§ **ASSIGNMENT**
Beginning with the first line, copy out each line of the material until the line containing "C2H5FS: 9 atoms, total" has been copied as well.

§ **EXERCISE DATA**
************
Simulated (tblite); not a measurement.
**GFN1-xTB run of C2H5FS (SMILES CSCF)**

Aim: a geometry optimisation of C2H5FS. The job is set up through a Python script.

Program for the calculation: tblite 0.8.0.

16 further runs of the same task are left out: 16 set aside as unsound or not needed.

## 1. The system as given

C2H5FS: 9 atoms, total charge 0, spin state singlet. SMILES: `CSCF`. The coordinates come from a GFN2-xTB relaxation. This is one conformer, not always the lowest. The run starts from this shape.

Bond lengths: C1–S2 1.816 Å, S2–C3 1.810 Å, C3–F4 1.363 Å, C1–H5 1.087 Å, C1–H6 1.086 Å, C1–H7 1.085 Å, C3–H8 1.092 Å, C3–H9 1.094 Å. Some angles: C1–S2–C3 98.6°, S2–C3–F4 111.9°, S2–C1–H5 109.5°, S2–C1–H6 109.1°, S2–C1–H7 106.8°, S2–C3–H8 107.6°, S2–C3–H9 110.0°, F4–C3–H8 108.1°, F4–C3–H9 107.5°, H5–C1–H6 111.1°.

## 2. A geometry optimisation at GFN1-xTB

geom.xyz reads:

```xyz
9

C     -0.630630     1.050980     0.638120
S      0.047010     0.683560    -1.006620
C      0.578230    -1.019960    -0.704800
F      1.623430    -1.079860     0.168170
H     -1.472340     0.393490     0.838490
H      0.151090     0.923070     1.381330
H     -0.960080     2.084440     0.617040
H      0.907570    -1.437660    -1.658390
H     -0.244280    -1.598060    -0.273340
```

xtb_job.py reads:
************

§ **PROBLEM SOLUTION**
Simulated (tblite); not a measurement.
**GFN1-xTB run of C2H5FS (SMILES CSCF)**

Aim: a geometry optimisation of C2H5FS. The job is set up through a Python script.

Program for the calculation: tblite 0.8.0.

16 further runs of the same task are left out: 16 set aside as unsound or not needed.

## 1. The system as given

C2H5FS: 9 atoms, total charge 0, spin state singlet. SMILES: `CSCF`. The coordinates come from a GFN2-xTB relaxation. This is one conformer, not always the lowest. The run starts from this shape.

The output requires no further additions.